> _Data extracts_:
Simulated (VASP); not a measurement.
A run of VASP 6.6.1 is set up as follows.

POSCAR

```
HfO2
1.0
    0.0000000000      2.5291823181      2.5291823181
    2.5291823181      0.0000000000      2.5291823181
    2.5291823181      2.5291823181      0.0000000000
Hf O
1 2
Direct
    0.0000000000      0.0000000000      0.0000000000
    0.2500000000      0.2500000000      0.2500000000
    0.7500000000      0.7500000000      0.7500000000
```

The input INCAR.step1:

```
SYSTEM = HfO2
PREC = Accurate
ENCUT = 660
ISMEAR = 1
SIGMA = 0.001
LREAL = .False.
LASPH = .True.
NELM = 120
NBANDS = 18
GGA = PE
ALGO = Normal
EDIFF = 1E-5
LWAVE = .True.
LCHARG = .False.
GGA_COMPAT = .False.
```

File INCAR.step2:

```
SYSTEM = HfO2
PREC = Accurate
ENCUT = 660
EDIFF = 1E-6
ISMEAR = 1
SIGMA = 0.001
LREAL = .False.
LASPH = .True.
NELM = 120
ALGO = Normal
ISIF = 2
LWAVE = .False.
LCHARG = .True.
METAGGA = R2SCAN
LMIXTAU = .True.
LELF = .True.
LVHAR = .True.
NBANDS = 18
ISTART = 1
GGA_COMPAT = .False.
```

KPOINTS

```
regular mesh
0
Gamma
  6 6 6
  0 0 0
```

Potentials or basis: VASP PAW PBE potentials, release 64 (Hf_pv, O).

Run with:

> _Activity_: Produce a precise copy of all the material above.

> _Response box_:
Simulated (VASP); not a measurement.
A run of VASP 6.6.1 is set up as follows.

POSCAR

```
HfO2
1.0
    0.0000000000      2.5291823181      2.5291823181
    2.5291823181      0.0000000000      2.5291823181
    2.5291823181      2.5291823181      0.0000000000
Hf O
1 2
Direct
    0.0000000000      0.0000000000      0.0000000000
    0.2500000000      0.2500000000      0.2500000000
    0.7500000000      0.7500000000      0.7500000000
```

The input INCAR.step1:

```
SYSTEM = HfO2
PREC = Accurate
ENCUT = 660
ISMEAR = 1
SIGMA = 0.001
LREAL = .False.
LASPH = .True.
NELM = 120
NBANDS = 18
GGA = PE
ALGO = Normal
EDIFF = 1E-5
LWAVE = .True.
LCHARG = .False.
GGA_COMPAT = .False.
```

File INCAR.step2:

```
SYSTEM = HfO2
PREC = Accurate
ENCUT = 660
EDIFF = 1E-6
ISMEAR = 1
SIGMA = 0.001
LREAL = .False.
LASPH = .True.
NELM = 120
ALGO = Normal
ISIF = 2
LWAVE = .False.
LCHARG = .True.
METAGGA = R2SCAN
LMIXTAU = .True.
LELF = .True.
LVHAR = .True.
NBANDS = 18
ISTART = 1
GGA_COMPAT = .False.
```

KPOINTS

```
regular mesh
0
Gamma
  6 6 6
  0 0 0
```

Potentials or basis: VASP PAW PBE potentials, release 64 (Hf_pv, O).

Run with:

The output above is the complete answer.